*** Data section Section Begins ***
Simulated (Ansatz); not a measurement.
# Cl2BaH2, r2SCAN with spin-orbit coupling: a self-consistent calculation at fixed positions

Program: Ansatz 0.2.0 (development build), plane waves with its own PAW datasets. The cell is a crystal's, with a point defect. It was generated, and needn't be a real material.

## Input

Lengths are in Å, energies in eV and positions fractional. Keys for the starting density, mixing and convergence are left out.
*** Data section Section Ends ***

> _Assigned task_:
Every record in the listing above should be reproduced exactly.

> _Problem solution_:
Simulated (Ansatz); not a measurement.
# Cl2BaH2, r2SCAN with spin-orbit coupling: a self-consistent calculation at fixed positions

Program: Ansatz 0.2.0 (development build), plane waves with its own PAW datasets. The cell is a crystal's, with a point defect. It was generated, and needn't be a real material.

## Input

Lengths are in Å, energies in eV and positions fractional. Keys for the starting density, mixing and convergence are left out.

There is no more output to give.